═══ GIVEN INFORMATION

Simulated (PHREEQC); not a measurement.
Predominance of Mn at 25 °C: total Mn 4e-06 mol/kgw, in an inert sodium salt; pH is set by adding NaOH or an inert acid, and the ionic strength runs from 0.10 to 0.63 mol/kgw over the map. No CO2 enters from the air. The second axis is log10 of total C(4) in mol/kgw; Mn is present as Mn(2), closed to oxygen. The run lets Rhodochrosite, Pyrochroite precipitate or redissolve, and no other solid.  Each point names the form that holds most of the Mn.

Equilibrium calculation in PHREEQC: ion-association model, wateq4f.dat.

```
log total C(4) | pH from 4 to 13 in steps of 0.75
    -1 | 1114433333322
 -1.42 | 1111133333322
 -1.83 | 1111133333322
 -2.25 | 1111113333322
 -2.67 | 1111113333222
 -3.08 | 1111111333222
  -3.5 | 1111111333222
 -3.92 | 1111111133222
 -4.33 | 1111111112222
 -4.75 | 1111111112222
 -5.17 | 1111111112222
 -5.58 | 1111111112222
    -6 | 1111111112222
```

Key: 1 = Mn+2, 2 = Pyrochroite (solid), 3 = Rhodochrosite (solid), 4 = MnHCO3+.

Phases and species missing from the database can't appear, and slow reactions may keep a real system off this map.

══════

### REQUIRED ACTION
The lines running from the start of the data through the one that contains "Key: 1 = Mn+2, 2" should be reproduced exactly, and only those.

### EXERCISE RESULT
Simulated (PHREEQC); not a measurement.
Predominance of Mn at 25 °C: total Mn 4e-06 mol/kgw, in an inert sodium salt; pH is set by adding NaOH or an inert acid, and the ionic strength runs from 0.10 to 0.63 mol/kgw over the map. No CO2 enters from the air. The second axis is log10 of total C(4) in mol/kgw; Mn is present as Mn(2), closed to oxygen. The run lets Rhodochrosite, Pyrochroite precipitate or redissolve, and no other solid.  Each point names the form that holds most of the Mn.

Equilibrium calculation in PHREEQC: ion-association model, wateq4f.dat.

```
log total C(4) | pH from 4 to 13 in steps of 0.75
    -1 | 1114433333322
 -1.42 | 1111133333322
 -1.83 | 1111133333322
 -2.25 | 1111113333322
 -2.67 | 1111113333222
 -3.08 | 1111111333222
  -3.5 | 1111111333222
 -3.92 | 1111111133222
 -4.33 | 1111111112222
 -4.75 | 1111111112222
 -5.17 | 1111111112222
 -5.58 | 1111111112222
    -6 | 1111111112222
```

Key: 1 = Mn+2, 2 = Pyrochroite (solid), 3 = Rhodochrosite (solid), 4 = MnHCO3+.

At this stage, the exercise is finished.